◆ **Requirement**:
Look below for the line holding "9.373 | 0.017 |" and the line holding "20.559 | -0.009 |". Repeat those two and everything between, exactly.

________________
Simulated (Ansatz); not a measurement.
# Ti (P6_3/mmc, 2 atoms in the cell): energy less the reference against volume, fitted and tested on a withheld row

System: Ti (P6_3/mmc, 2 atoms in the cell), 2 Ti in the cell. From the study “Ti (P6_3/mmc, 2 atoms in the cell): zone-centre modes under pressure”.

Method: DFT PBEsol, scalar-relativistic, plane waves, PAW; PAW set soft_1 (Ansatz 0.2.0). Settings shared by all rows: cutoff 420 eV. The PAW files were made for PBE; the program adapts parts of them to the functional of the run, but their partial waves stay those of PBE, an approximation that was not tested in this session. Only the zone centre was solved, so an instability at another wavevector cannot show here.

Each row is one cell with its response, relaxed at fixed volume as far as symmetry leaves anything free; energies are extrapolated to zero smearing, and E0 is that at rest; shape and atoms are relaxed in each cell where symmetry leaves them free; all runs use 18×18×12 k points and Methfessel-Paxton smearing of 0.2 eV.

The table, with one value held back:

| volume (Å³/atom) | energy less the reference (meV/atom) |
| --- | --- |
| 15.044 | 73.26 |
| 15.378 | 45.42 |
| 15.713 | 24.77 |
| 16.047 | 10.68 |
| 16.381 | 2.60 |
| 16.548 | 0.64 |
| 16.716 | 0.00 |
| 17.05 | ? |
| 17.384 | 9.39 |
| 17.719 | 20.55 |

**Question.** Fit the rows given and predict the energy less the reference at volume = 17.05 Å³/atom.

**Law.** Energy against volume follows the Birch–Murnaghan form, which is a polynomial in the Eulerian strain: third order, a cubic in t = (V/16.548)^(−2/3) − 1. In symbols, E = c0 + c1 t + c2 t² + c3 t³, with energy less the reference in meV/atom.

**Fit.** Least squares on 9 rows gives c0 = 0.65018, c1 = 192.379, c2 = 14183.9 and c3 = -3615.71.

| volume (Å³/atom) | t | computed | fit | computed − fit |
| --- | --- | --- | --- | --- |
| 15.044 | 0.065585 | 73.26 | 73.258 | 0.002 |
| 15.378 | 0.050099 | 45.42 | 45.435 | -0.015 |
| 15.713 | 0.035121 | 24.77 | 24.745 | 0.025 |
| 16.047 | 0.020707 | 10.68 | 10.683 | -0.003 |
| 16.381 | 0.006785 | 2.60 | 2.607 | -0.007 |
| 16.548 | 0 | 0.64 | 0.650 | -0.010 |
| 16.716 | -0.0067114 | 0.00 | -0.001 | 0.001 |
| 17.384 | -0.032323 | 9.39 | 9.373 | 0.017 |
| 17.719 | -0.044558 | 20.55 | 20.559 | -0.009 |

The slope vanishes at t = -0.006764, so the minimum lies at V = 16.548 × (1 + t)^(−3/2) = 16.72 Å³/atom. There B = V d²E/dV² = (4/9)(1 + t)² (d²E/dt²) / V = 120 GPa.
________________

◆ **Written reply**:
| 17.384 | -0.032323 | 9.39 | 9.373 | 0.017 |
| 17.719 | -0.044558 | 20.55 | 20.559 | -0.009 |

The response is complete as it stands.